**Work request**
Write out the records again, exactly, leaving none out.

**Data for review**
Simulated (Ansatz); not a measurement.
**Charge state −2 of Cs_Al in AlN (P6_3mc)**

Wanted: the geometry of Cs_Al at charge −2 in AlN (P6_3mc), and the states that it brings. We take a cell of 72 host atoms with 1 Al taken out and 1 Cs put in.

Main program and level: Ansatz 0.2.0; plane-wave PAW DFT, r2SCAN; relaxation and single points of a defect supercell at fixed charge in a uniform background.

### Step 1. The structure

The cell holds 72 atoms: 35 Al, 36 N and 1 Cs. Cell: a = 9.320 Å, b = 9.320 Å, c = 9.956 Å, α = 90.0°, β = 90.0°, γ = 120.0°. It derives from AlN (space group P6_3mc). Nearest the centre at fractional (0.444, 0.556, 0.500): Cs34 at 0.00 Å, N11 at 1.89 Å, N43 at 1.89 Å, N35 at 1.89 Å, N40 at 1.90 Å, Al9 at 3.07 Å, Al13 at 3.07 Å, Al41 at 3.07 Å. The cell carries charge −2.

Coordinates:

**Written solution**
Simulated (Ansatz); not a measurement.
**Charge state −2 of Cs_Al in AlN (P6_3mc)**

Wanted: the geometry of Cs_Al at charge −2 in AlN (P6_3mc), and the states that it brings. We take a cell of 72 host atoms with 1 Al taken out and 1 Cs put in.

Main program and level: Ansatz 0.2.0; plane-wave PAW DFT, r2SCAN; relaxation and single points of a defect supercell at fixed charge in a uniform background.

### Step 1. The structure

The cell holds 72 atoms: 35 Al, 36 N and 1 Cs. Cell: a = 9.320 Å, b = 9.320 Å, c = 9.956 Å, α = 90.0°, β = 90.0°, γ = 120.0°. It derives from AlN (space group P6_3mc). Nearest the centre at fractional (0.444, 0.556, 0.500): Cs34 at 0.00 Å, N11 at 1.89 Å, N43 at 1.89 Å, N35 at 1.89 Å, N40 at 1.90 Å, Al9 at 3.07 Å, Al13 at 3.07 Å, Al41 at 3.07 Å. The cell carries charge −2.

Coordinates:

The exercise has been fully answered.